_____
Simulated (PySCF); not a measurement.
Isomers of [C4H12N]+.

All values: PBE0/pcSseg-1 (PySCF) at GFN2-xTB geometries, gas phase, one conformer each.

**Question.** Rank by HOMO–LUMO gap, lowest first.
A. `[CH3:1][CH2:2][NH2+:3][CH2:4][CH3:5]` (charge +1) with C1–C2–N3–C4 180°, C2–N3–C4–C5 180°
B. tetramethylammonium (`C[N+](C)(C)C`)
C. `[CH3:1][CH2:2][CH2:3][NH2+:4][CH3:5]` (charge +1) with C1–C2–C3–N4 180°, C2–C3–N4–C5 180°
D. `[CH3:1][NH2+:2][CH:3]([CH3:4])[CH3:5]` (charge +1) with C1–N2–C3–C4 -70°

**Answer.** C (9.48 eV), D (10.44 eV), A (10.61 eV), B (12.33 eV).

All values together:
_____

Work task:
Retype the data. Keep every word as it stands.

Task answer:
Simulated (PySCF); not a measurement.
Isomers of [C4H12N]+.

All values: PBE0/pcSseg-1 (PySCF) at GFN2-xTB geometries, gas phase, one conformer each.

**Question.** Rank by HOMO–LUMO gap, lowest first.
A. `[CH3:1][CH2:2][NH2+:3][CH2:4][CH3:5]` (charge +1) with C1–C2–N3–C4 180°, C2–N3–C4–C5 180°
B. tetramethylammonium (`C[N+](C)(C)C`)
C. `[CH3:1][CH2:2][CH2:3][NH2+:4][CH3:5]` (charge +1) with C1–C2–C3–N4 180°, C2–C3–N4–C5 180°
D. `[CH3:1][NH2+:2][CH:3]([CH3:4])[CH3:5]` (charge +1) with C1–N2–C3–C4 -70°

**Answer.** C (9.48 eV), D (10.44 eV), A (10.61 eV), B (12.33 eV).

All values together:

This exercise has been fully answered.